§ **Activity**: The response must reproduce every record below without alteration.

'''
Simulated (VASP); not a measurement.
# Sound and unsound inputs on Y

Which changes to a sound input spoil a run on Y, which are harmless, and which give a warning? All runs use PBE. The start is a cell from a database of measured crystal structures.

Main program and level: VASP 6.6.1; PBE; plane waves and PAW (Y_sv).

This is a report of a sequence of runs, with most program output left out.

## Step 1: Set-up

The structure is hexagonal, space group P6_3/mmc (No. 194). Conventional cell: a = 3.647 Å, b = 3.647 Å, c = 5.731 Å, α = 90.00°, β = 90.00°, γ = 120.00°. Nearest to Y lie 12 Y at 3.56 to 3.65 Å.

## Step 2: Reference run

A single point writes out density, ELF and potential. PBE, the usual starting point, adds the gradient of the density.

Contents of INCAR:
'''

§ **Expected answer**:
Simulated (VASP); not a measurement.
# Sound and unsound inputs on Y

Which changes to a sound input spoil a run on Y, which are harmless, and which give a warning? All runs use PBE. The start is a cell from a database of measured crystal structures.

Main program and level: VASP 6.6.1; PBE; plane waves and PAW (Y_sv).

This is a report of a sequence of runs, with most program output left out.

## Step 1: Set-up

The structure is hexagonal, space group P6_3/mmc (No. 194). Conventional cell: a = 3.647 Å, b = 3.647 Å, c = 5.731 Å, α = 90.00°, β = 90.00°, γ = 120.00°. Nearest to Y lie 12 Y at 3.56 to 3.65 Å.

## Step 2: Reference run

A single point writes out density, ELF and potential. PBE, the usual starting point, adds the gradient of the density.

Contents of INCAR:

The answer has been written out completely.